- **Work order**
Lines from the top of the entries through the line that has "System: C₄H₅B." must be duplicated exactly, and no others.

*** Data extract Section Begins ***

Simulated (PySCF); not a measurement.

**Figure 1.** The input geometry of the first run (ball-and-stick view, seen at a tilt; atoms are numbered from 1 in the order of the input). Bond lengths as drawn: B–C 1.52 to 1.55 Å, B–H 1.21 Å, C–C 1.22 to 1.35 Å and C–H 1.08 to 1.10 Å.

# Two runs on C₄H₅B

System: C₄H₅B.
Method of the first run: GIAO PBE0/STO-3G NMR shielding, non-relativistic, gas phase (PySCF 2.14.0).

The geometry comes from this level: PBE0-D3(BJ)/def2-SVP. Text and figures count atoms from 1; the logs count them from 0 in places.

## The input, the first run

*** Data extract Section Ends ***

- **Answer space**
Simulated (PySCF); not a measurement.

**Figure 1.** The input geometry of the first run (ball-and-stick view, seen at a tilt; atoms are numbered from 1 in the order of the input). Bond lengths as drawn: B–C 1.52 to 1.55 Å, B–H 1.21 Å, C–C 1.22 to 1.35 Å and C–H 1.08 to 1.10 Å.

# Two runs on C₄H₅B

System: C₄H₅B.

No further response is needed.